**Supplied information**:
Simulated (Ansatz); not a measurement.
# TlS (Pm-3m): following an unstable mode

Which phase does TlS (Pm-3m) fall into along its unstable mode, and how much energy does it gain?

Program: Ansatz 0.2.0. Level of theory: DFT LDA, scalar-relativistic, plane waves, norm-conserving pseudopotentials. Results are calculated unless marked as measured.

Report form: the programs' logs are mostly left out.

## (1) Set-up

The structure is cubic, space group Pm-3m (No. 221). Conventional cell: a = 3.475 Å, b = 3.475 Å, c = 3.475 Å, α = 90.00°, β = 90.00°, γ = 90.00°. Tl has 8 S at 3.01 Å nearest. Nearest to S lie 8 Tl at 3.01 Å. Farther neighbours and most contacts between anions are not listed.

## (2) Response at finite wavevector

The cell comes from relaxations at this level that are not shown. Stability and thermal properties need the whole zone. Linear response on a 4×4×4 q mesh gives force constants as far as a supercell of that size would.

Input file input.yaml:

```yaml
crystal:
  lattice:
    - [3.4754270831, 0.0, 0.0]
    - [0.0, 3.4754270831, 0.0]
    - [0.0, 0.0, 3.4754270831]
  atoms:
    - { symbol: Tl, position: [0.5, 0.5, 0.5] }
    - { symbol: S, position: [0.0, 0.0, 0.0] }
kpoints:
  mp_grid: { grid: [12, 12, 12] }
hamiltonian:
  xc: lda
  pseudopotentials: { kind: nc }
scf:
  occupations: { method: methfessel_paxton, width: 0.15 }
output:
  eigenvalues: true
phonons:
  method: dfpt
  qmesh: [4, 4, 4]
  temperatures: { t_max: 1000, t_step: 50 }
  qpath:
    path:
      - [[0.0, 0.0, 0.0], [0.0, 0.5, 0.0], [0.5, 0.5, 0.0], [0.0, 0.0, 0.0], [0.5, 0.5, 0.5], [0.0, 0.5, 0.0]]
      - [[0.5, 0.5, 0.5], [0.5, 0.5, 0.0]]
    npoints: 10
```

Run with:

**Work instruction**:
Reproduce the entries exactly, starting at their first line and stopping after the line with "## (2) Response at finite wavevector".

**Answer section**:
Simulated (Ansatz); not a measurement.
# TlS (Pm-3m): following an unstable mode

Which phase does TlS (Pm-3m) fall into along its unstable mode, and how much energy does it gain?

Program: Ansatz 0.2.0. Level of theory: DFT LDA, scalar-relativistic, plane waves, norm-conserving pseudopotentials. Results are calculated unless marked as measured.

Report form: the programs' logs are mostly left out.

## (1) Set-up

The structure is cubic, space group Pm-3m (No. 221). Conventional cell: a = 3.475 Å, b = 3.475 Å, c = 3.475 Å, α = 90.00°, β = 90.00°, γ = 90.00°. Tl has 8 S at 3.01 Å nearest. Nearest to S lie 8 Tl at 3.01 Å. Farther neighbours and most contacts between anions are not listed.

## (2) Response at finite wavevector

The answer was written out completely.